#### [TASK ITEM]
Every entry needs to appear again exactly as written below.

#### [MATERIAL SUPPLIED]
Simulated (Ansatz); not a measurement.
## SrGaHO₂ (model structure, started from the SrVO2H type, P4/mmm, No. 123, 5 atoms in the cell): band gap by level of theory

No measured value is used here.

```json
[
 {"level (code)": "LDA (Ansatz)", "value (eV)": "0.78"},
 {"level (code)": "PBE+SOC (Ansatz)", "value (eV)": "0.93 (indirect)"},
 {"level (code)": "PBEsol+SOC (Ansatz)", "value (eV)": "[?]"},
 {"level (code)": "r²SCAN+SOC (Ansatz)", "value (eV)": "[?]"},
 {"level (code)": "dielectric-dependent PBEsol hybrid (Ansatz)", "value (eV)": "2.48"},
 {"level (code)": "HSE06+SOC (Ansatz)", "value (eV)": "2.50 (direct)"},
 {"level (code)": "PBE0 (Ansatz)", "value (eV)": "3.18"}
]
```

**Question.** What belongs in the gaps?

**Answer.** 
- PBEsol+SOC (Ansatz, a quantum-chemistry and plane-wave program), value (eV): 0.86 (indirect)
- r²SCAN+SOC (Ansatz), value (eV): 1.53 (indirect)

#### [WORKED SOLUTION]
Simulated (Ansatz); not a measurement.
## SrGaHO₂ (model structure, started from the SrVO2H type, P4/mmm, No. 123, 5 atoms in the cell): band gap by level of theory

No measured value is used here.

```json
[
 {"level (code)": "LDA (Ansatz)", "value (eV)": "0.78"},
 {"level (code)": "PBE+SOC (Ansatz)", "value (eV)": "0.93 (indirect)"},
 {"level (code)": "PBEsol+SOC (Ansatz)", "value (eV)": "[?]"},
 {"level (code)": "r²SCAN+SOC (Ansatz)", "value (eV)": "[?]"},
 {"level (code)": "dielectric-dependent PBEsol hybrid (Ansatz)", "value (eV)": "2.48"},
 {"level (code)": "HSE06+SOC (Ansatz)", "value (eV)": "2.50 (direct)"},
 {"level (code)": "PBE0 (Ansatz)", "value (eV)": "3.18"}
]
```

**Question.** What belongs in the gaps?

**Answer.** 
- PBEsol+SOC (Ansatz, a quantum-chemistry and plane-wave program), value (eV): 0.86 (indirect)
- r²SCAN+SOC (Ansatz), value (eV): 1.53 (indirect)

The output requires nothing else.